TASK ITEM - Please repeat the records below exactly, from the first line through the line containing "the same level**", and nothing more.

· · · ·
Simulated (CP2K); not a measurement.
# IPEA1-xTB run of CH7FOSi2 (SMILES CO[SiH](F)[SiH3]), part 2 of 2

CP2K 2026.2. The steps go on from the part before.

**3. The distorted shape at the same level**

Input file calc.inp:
· · · ·

YOUR RESPONSE -
Simulated (CP2K); not a measurement.
# IPEA1-xTB run of CH7FOSi2 (SMILES CO[SiH](F)[SiH3]), part 2 of 2

CP2K 2026.2. The steps go on from the part before.

**3. The distorted shape at the same level**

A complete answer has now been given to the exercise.